— Brief —
Please copy, character for character, each line from the beginning of the listing to the line containing "Run this with", including both.

— Given entries —
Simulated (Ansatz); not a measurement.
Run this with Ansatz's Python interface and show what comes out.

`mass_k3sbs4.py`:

— Answer box —
Simulated (Ansatz); not a measurement.
Run this with Ansatz's Python interface and show what comes out.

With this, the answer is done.